######

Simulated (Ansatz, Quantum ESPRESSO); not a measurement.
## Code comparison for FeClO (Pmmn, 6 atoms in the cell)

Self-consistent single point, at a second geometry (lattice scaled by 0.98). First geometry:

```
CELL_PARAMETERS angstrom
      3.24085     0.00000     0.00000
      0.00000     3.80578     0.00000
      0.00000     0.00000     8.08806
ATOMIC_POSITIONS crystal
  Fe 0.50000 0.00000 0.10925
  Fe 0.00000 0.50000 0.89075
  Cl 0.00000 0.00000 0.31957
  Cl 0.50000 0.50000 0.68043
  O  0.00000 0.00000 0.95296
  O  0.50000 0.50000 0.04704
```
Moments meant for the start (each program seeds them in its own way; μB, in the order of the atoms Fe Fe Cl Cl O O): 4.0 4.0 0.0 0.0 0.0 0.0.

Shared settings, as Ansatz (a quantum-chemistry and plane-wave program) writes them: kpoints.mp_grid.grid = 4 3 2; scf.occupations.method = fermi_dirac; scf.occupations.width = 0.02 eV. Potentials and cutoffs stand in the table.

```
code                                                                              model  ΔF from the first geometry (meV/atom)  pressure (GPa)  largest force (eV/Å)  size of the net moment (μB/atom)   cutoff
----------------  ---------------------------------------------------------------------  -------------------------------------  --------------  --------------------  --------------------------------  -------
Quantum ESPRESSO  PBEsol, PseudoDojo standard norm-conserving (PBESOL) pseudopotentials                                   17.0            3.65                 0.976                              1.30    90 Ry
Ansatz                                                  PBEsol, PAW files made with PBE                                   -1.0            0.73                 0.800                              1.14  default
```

######

▸ **Assigned task**:
Repeat the data in its entirety, character for character.

▸ **Your solution**:
Simulated (Ansatz, Quantum ESPRESSO); not a measurement.
## Code comparison for FeClO (Pmmn, 6 atoms in the cell)

Self-consistent single point, at a second geometry (lattice scaled by 0.98). First geometry:

```
CELL_PARAMETERS angstrom
      3.24085     0.00000     0.00000
      0.00000     3.80578     0.00000
      0.00000     0.00000     8.08806
ATOMIC_POSITIONS crystal
  Fe 0.50000 0.00000 0.10925
  Fe 0.00000 0.50000 0.89075
  Cl 0.00000 0.00000 0.31957
  Cl 0.50000 0.50000 0.68043
  O  0.00000 0.00000 0.95296
  O  0.50000 0.50000 0.04704
```
Moments meant for the start (each program seeds them in its own way; μB, in the order of the atoms Fe Fe Cl Cl O O): 4.0 4.0 0.0 0.0 0.0 0.0.

Shared settings, as Ansatz (a quantum-chemistry and plane-wave program) writes them: kpoints.mp_grid.grid = 4 3 2; scf.occupations.method = fermi_dirac; scf.occupations.width = 0.02 eV. Potentials and cutoffs stand in the table.

```
code                                                                              model  ΔF from the first geometry (meV/atom)  pressure (GPa)  largest force (eV/Å)  size of the net moment (μB/atom)   cutoff
----------------  ---------------------------------------------------------------------  -------------------------------------  --------------  --------------------  --------------------------------  -------
Quantum ESPRESSO  PBEsol, PseudoDojo standard norm-conserving (PBESOL) pseudopotentials                                   17.0            3.65                 0.976                              1.30    90 Ry
Ansatz                                                  PBEsol, PAW files made with PBE                                   -1.0            0.73                 0.800                              1.14  default
```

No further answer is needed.